Data excerpts:
☆ ☆ ☆ ☆

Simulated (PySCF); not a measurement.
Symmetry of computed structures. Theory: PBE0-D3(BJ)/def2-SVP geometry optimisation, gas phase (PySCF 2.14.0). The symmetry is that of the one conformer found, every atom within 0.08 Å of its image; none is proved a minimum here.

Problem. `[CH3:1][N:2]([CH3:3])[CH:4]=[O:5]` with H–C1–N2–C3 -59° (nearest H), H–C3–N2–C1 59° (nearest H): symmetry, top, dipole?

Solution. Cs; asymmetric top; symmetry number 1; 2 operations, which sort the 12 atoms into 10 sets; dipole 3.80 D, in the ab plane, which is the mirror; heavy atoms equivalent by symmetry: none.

☆ ☆ ☆ ☆

Required action: Your job is to transcribe the listing exactly, line for line.

Answer section:
Simulated (PySCF); not a measurement.
Symmetry of computed structures. Theory: PBE0-D3(BJ)/def2-SVP geometry optimisation, gas phase (PySCF 2.14.0). The symmetry is that of the one conformer found, every atom within 0.08 Å of its image; none is proved a minimum here.

Problem. `[CH3:1][N:2]([CH3:3])[CH:4]=[O:5]` with H–C1–N2–C3 -59° (nearest H), H–C3–N2–C1 59° (nearest H): symmetry, top, dipole?

Solution. Cs; asymmetric top; symmetry number 1; 2 operations, which sort the 12 atoms into 10 sets; dipole 3.80 D, in the ab plane, which is the mirror; heavy atoms equivalent by symmetry: none.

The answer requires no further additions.